### Assignment
Only a slice of the listing below is wanted. Retype the lines from the one containing "Levels at points" through the one containing "It took 2.2", exactly, both ends included.

--*--

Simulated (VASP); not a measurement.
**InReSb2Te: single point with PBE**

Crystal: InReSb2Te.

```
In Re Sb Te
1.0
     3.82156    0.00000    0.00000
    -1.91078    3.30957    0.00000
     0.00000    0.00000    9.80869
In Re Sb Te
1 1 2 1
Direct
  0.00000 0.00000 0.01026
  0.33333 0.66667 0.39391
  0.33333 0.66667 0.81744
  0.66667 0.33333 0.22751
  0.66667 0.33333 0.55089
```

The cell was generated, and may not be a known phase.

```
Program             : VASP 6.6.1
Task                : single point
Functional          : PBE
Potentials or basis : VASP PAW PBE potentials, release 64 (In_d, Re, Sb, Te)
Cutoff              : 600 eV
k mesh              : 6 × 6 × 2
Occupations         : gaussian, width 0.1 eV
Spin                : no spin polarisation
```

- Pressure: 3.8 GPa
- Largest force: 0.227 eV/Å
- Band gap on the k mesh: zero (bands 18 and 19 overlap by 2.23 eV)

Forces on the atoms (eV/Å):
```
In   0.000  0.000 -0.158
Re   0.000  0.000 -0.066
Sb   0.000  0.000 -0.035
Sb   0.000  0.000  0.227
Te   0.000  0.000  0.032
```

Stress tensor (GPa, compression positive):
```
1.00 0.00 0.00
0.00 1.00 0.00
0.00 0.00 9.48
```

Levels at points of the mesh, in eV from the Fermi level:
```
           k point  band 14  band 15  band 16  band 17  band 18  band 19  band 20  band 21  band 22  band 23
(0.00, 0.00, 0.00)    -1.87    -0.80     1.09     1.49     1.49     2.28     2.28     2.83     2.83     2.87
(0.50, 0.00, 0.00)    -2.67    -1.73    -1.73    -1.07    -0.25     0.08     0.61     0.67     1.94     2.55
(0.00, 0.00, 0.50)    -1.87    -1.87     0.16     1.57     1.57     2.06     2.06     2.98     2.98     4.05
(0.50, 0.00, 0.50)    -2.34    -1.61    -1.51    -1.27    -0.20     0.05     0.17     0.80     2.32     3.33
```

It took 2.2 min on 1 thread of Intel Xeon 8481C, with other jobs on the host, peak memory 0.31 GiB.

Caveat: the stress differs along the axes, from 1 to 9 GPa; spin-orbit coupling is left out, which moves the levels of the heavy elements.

--*--

### Exercise solution
Levels at points of the mesh, in eV from the Fermi level:
```
           k point  band 14  band 15  band 16  band 17  band 18  band 19  band 20  band 21  band 22  band 23
(0.00, 0.00, 0.00)    -1.87    -0.80     1.09     1.49     1.49     2.28     2.28     2.83     2.83     2.87
(0.50, 0.00, 0.00)    -2.67    -1.73    -1.73    -1.07    -0.25     0.08     0.61     0.67     1.94     2.55
(0.00, 0.00, 0.50)    -1.87    -1.87     0.16     1.57     1.57     2.06     2.06     2.98     2.98     4.05
(0.50, 0.00, 0.50)    -2.34    -1.61    -1.51    -1.27    -0.20     0.05     0.17     0.80     2.32     3.33
```

It took 2.2 min on 1 thread of Intel Xeon 8481C, with other jobs on the host, peak memory 0.31 GiB.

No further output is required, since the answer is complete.